- [REQUIREMENT]
Nothing but an exact repeat of the entries below should appear in your answer.

- [RECORD SET]
******
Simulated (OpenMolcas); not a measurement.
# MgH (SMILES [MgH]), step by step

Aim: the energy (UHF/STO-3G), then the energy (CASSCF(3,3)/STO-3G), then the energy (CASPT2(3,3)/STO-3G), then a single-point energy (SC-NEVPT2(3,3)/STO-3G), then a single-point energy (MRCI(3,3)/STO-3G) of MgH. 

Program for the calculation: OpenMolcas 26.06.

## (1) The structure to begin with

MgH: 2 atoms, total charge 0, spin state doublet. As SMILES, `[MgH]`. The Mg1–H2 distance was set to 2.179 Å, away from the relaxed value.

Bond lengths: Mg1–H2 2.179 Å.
******

- [ANSWER AREA]
Simulated (OpenMolcas); not a measurement.
# MgH (SMILES [MgH]), step by step

Aim: the energy (UHF/STO-3G), then the energy (CASSCF(3,3)/STO-3G), then the energy (CASPT2(3,3)/STO-3G), then a single-point energy (SC-NEVPT2(3,3)/STO-3G), then a single-point energy (MRCI(3,3)/STO-3G) of MgH. 

Program for the calculation: OpenMolcas 26.06.

## (1) The structure to begin with

MgH: 2 atoms, total charge 0, spin state doublet. As SMILES, `[MgH]`. The Mg1–H2 distance was set to 2.179 Å, away from the relaxed value.

Bond lengths: Mg1–H2 2.179 Å.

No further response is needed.